Repeat word for word the opening stretch of the entries, from the first line through the line containing "Task: How does the adsorption".

[[ DATA, beginning ]]
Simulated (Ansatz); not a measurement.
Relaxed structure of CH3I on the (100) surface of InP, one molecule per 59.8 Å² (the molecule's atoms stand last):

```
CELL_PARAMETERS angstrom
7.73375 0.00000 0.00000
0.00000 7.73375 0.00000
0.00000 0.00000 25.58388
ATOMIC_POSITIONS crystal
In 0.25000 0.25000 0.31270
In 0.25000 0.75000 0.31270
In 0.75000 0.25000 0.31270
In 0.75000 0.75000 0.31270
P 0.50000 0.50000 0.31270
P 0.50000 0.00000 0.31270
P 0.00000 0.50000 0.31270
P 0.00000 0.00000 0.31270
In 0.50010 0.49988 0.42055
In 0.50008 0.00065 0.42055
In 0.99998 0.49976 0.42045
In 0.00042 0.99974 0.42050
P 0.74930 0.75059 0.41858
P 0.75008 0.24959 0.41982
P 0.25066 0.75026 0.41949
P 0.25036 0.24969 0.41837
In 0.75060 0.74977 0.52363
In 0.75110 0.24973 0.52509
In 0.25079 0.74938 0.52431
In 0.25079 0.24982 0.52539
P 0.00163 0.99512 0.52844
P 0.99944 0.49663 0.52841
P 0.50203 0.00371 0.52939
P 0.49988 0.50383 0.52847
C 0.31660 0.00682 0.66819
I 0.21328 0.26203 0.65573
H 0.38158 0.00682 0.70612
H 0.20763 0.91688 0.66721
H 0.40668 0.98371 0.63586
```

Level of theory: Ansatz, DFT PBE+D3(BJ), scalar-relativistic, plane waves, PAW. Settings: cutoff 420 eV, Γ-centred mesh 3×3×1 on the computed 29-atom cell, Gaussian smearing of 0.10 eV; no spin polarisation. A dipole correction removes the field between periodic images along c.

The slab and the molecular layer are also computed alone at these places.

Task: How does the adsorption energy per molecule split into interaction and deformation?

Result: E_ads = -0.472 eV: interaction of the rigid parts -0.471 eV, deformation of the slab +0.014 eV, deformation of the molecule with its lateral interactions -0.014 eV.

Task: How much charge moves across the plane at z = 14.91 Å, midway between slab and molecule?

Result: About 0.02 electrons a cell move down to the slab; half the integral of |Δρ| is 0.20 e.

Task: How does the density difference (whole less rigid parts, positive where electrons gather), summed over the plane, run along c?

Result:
[[ DATA, end ]]

WRITTEN REPLY:
Simulated (Ansatz); not a measurement.
Relaxed structure of CH3I on the (100) surface of InP, one molecule per 59.8 Å² (the molecule's atoms stand last):

```
CELL_PARAMETERS angstrom
7.73375 0.00000 0.00000
0.00000 7.73375 0.00000
0.00000 0.00000 25.58388
ATOMIC_POSITIONS crystal
In 0.25000 0.25000 0.31270
In 0.25000 0.75000 0.31270
In 0.75000 0.25000 0.31270
In 0.75000 0.75000 0.31270
P 0.50000 0.50000 0.31270
P 0.50000 0.00000 0.31270
P 0.00000 0.50000 0.31270
P 0.00000 0.00000 0.31270
In 0.50010 0.49988 0.42055
In 0.50008 0.00065 0.42055
In 0.99998 0.49976 0.42045
In 0.00042 0.99974 0.42050
P 0.74930 0.75059 0.41858
P 0.75008 0.24959 0.41982
P 0.25066 0.75026 0.41949
P 0.25036 0.24969 0.41837
In 0.75060 0.74977 0.52363
In 0.75110 0.24973 0.52509
In 0.25079 0.74938 0.52431
In 0.25079 0.24982 0.52539
P 0.00163 0.99512 0.52844
P 0.99944 0.49663 0.52841
P 0.50203 0.00371 0.52939
P 0.49988 0.50383 0.52847
C 0.31660 0.00682 0.66819
I 0.21328 0.26203 0.65573
H 0.38158 0.00682 0.70612
H 0.20763 0.91688 0.66721
H 0.40668 0.98371 0.63586
```

Level of theory: Ansatz, DFT PBE+D3(BJ), scalar-relativistic, plane waves, PAW. Settings: cutoff 420 eV, Γ-centred mesh 3×3×1 on the computed 29-atom cell, Gaussian smearing of 0.10 eV; no spin polarisation. A dipole correction removes the field between periodic images along c.

The slab and the molecular layer are also computed alone at these places.

Task: How does the adsorption energy per molecule split into interaction and deformation?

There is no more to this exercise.